- WORK ITEM -
Write out the data below in full, please. Keep every character as given.

BEGIN DATA PROVIDED
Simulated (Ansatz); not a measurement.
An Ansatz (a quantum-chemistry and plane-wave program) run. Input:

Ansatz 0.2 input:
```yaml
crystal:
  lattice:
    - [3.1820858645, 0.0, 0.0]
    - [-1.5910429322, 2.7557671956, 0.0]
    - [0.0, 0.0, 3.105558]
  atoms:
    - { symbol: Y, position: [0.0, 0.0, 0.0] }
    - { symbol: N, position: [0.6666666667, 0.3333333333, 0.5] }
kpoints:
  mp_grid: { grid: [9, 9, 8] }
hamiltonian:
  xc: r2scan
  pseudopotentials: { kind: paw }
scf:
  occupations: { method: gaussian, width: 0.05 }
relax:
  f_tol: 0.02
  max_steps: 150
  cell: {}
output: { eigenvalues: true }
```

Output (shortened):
END DATA PROVIDED

- WRITTEN RESPONSE -
Simulated (Ansatz); not a measurement.
An Ansatz (a quantum-chemistry and plane-wave program) run. Input:

Ansatz 0.2 input:
```yaml
crystal:
  lattice:
    - [3.1820858645, 0.0, 0.0]
    - [-1.5910429322, 2.7557671956, 0.0]
    - [0.0, 0.0, 3.105558]
  atoms:
    - { symbol: Y, position: [0.0, 0.0, 0.0] }
    - { symbol: N, position: [0.6666666667, 0.3333333333, 0.5] }
kpoints:
  mp_grid: { grid: [9, 9, 8] }
hamiltonian:
  xc: r2scan
  pseudopotentials: { kind: paw }
scf:
  occupations: { method: gaussian, width: 0.05 }
relax:
  f_tol: 0.02
  max_steps: 150
  cell: {}
output: { eigenvalues: true }
```

Output (shortened):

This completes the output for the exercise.